» **Recorded data**:
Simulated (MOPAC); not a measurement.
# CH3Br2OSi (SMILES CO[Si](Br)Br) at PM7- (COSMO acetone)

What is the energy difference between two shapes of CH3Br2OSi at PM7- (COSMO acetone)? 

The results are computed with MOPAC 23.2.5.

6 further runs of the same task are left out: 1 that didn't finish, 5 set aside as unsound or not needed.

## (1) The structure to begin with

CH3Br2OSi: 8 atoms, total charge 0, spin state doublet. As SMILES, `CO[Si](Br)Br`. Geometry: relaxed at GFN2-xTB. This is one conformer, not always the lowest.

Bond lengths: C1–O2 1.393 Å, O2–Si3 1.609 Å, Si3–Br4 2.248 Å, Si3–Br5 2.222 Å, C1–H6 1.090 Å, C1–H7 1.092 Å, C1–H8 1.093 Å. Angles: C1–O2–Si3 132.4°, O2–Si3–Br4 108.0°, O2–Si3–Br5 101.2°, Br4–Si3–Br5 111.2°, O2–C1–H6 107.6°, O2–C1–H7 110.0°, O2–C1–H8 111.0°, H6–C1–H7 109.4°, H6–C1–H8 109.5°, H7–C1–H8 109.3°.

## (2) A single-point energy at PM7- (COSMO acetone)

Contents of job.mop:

» **Action item**: If a line falls between the first line of the data above and the line holding "The results are computed with MOPAC 23.2.5.", inclusive, retype it exactly; retype no other line.

» **Solution**:
Simulated (MOPAC); not a measurement.
# CH3Br2OSi (SMILES CO[Si](Br)Br) at PM7- (COSMO acetone)

What is the energy difference between two shapes of CH3Br2OSi at PM7- (COSMO acetone)? 

The results are computed with MOPAC 23.2.5.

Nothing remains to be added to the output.